====== DATA SECTION ======
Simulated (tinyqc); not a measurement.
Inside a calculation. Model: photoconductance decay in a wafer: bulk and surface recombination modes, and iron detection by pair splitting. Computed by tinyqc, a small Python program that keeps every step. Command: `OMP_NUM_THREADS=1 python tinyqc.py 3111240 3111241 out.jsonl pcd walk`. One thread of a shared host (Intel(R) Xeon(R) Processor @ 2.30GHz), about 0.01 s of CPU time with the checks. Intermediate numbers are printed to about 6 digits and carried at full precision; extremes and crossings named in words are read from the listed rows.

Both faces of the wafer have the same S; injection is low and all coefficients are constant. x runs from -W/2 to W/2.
======

ASSIGNED TASK: Once you have read the records above, write them all out exactly.

YOUR SOLUTION:
Simulated (tinyqc); not a measurement.
Inside a calculation. Model: photoconductance decay in a wafer: bulk and surface recombination modes, and iron detection by pair splitting. Computed by tinyqc, a small Python program that keeps every step. Command: `OMP_NUM_THREADS=1 python tinyqc.py 3111240 3111241 out.jsonl pcd walk`. One thread of a shared host (Intel(R) Xeon(R) Processor @ 2.30GHz), about 0.01 s of CPU time with the checks. Intermediate numbers are printed to about 6 digits and carried at full precision; extremes and crossings named in words are read from the listed rows.

Both faces of the wafer have the same S; injection is low and all coefficients are constant. x runs from -W/2 to W/2.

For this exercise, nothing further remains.